**Assigned task:**
Write the whole listing out again, word for word.

Listed records below:

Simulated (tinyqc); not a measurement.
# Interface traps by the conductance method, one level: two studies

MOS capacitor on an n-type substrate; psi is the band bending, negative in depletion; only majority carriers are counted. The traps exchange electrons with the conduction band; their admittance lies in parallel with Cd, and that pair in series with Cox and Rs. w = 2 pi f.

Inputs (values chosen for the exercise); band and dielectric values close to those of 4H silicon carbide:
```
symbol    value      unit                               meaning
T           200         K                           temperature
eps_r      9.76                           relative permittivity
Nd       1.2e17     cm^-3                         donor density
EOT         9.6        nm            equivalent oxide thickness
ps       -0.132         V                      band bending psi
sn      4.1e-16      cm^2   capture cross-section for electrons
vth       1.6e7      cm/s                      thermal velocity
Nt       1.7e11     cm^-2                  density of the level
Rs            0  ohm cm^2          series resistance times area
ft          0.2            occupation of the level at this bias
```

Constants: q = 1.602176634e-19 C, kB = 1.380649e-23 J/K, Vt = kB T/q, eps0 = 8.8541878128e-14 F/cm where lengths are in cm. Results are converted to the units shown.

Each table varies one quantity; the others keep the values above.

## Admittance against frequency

End of Listed records.

**Problem solution:**
Simulated (tinyqc); not a measurement.
# Interface traps by the conductance method, one level: two studies

MOS capacitor on an n-type substrate; psi is the band bending, negative in depletion; only majority carriers are counted. The traps exchange electrons with the conduction band; their admittance lies in parallel with Cd, and that pair in series with Cox and Rs. w = 2 pi f.

Inputs (values chosen for the exercise); band and dielectric values close to those of 4H silicon carbide:
```
symbol    value      unit                               meaning
T           200         K                           temperature
eps_r      9.76                           relative permittivity
Nd       1.2e17     cm^-3                         donor density
EOT         9.6        nm            equivalent oxide thickness
ps       -0.132         V                      band bending psi
sn      4.1e-16      cm^2   capture cross-section for electrons
vth       1.6e7      cm/s                      thermal velocity
Nt       1.7e11     cm^-2                  density of the level
Rs            0  ohm cm^2          series resistance times area
ft          0.2            occupation of the level at this bias
```

Constants: q = 1.602176634e-19 C, kB = 1.380649e-23 J/K, Vt = kB T/q, eps0 = 8.8541878128e-14 F/cm where lengths are in cm. Results are converted to the units shown.

Each table varies one quantity; the others keep the values above.

## Admittance against frequency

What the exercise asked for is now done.